### DATA UNDER STUDY
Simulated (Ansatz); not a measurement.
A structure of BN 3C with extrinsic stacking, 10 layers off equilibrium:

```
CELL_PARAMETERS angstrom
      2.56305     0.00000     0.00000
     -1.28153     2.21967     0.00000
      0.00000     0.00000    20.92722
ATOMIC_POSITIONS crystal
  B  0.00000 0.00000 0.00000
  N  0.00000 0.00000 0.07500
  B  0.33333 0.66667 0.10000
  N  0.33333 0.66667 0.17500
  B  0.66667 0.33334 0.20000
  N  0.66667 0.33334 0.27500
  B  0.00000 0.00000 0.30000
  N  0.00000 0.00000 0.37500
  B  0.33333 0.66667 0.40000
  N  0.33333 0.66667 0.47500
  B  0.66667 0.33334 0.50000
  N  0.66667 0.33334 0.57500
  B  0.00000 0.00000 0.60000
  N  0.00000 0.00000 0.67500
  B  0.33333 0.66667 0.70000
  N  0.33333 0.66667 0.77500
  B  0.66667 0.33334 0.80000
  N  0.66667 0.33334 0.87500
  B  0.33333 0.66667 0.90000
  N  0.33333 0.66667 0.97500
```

### REQUIRED ACTION
The records above should all be quoted exactly, please.

### RESPONSE BOX
Simulated (Ansatz); not a measurement.
A structure of BN 3C with extrinsic stacking, 10 layers off equilibrium:

```
CELL_PARAMETERS angstrom
      2.56305     0.00000     0.00000
     -1.28153     2.21967     0.00000
      0.00000     0.00000    20.92722
ATOMIC_POSITIONS crystal
  B  0.00000 0.00000 0.00000
  N  0.00000 0.00000 0.07500
  B  0.33333 0.66667 0.10000
  N  0.33333 0.66667 0.17500
  B  0.66667 0.33334 0.20000
  N  0.66667 0.33334 0.27500
  B  0.00000 0.00000 0.30000
  N  0.00000 0.00000 0.37500
  B  0.33333 0.66667 0.40000
  N  0.33333 0.66667 0.47500
  B  0.66667 0.33334 0.50000
  N  0.66667 0.33334 0.57500
  B  0.00000 0.00000 0.60000
  N  0.00000 0.00000 0.67500
  B  0.33333 0.66667 0.70000
  N  0.33333 0.66667 0.77500
  B  0.66667 0.33334 0.80000
  N  0.66667 0.33334 0.87500
  B  0.33333 0.66667 0.90000
  N  0.33333 0.66667 0.97500
```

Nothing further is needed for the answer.